• [WORK ITEM] When you write out the records, keep every line exactly as it is.

##### RECORDS PROVIDED #####
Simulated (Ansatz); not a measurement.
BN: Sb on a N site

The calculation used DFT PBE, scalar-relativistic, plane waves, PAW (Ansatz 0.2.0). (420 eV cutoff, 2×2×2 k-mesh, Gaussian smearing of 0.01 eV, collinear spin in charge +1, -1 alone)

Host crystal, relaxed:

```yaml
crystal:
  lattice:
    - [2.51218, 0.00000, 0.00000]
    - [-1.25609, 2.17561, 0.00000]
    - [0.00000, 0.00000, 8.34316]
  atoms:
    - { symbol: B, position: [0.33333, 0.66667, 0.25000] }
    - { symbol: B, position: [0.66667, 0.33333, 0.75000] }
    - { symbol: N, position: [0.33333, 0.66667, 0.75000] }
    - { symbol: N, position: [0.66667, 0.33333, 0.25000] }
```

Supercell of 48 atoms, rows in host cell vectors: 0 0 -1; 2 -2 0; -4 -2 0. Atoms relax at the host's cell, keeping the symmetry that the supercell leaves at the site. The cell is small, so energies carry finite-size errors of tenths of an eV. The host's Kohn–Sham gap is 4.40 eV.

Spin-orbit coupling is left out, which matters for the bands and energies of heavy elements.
#####

• [EXPECTED ANSWER]
Simulated (Ansatz); not a measurement.
BN: Sb on a N site

The calculation used DFT PBE, scalar-relativistic, plane waves, PAW (Ansatz 0.2.0). (420 eV cutoff, 2×2×2 k-mesh, Gaussian smearing of 0.01 eV, collinear spin in charge +1, -1 alone)

Host crystal, relaxed:

```yaml
crystal:
  lattice:
    - [2.51218, 0.00000, 0.00000]
    - [-1.25609, 2.17561, 0.00000]
    - [0.00000, 0.00000, 8.34316]
  atoms:
    - { symbol: B, position: [0.33333, 0.66667, 0.25000] }
    - { symbol: B, position: [0.66667, 0.33333, 0.75000] }
    - { symbol: N, position: [0.33333, 0.66667, 0.75000] }
    - { symbol: N, position: [0.66667, 0.33333, 0.25000] }
```

Supercell of 48 atoms, rows in host cell vectors: 0 0 -1; 2 -2 0; -4 -2 0. Atoms relax at the host's cell, keeping the symmetry that the supercell leaves at the site. The cell is small, so energies carry finite-size errors of tenths of an eV. The host's Kohn–Sham gap is 4.40 eV.

Spin-orbit coupling is left out, which matters for the bands and energies of heavy elements.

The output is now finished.